> Activity
Line by line, copy out the data that follows.

────
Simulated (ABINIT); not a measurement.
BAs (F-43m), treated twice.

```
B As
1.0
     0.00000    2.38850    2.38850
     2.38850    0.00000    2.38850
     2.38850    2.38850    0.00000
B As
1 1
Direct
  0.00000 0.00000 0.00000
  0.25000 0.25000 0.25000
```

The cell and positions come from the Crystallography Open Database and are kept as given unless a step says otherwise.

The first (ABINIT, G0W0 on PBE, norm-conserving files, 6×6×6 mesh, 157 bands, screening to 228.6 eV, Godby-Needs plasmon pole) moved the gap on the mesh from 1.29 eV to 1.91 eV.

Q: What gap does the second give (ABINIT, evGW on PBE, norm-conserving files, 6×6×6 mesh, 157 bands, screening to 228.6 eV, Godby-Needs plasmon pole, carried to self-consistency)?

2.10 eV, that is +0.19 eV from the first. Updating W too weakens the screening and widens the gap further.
────

> Written response
Simulated (ABINIT); not a measurement.
BAs (F-43m), treated twice.

```
B As
1.0
     0.00000    2.38850    2.38850
     2.38850    0.00000    2.38850
     2.38850    2.38850    0.00000
B As
1 1
Direct
  0.00000 0.00000 0.00000
  0.25000 0.25000 0.25000
```

The cell and positions come from the Crystallography Open Database and are kept as given unless a step says otherwise.

The first (ABINIT, G0W0 on PBE, norm-conserving files, 6×6×6 mesh, 157 bands, screening to 228.6 eV, Godby-Needs plasmon pole) moved the gap on the mesh from 1.29 eV to 1.91 eV.

Q: What gap does the second give (ABINIT, evGW on PBE, norm-conserving files, 6×6×6 mesh, 157 bands, screening to 228.6 eV, Godby-Needs plasmon pole, carried to self-consistency)?

2.10 eV, that is +0.19 eV from the first. Updating W too weakens the screening and widens the gap further.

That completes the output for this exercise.